*DATASET RECORDS*
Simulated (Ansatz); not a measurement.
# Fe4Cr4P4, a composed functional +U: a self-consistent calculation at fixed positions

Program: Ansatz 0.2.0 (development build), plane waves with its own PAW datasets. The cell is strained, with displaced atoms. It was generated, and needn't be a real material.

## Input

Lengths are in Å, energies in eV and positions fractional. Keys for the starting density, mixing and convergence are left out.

*WORK ITEM*
Retyping the data above exactly and in full is the task.

*RESPONSE BOX*
Simulated (Ansatz); not a measurement.
# Fe4Cr4P4, a composed functional +U: a self-consistent calculation at fixed positions

Program: Ansatz 0.2.0 (development build), plane waves with its own PAW datasets. The cell is strained, with displaced atoms. It was generated, and needn't be a real material.

## Input

Lengths are in Å, energies in eV and positions fractional. Keys for the starting density, mixing and convergence are left out.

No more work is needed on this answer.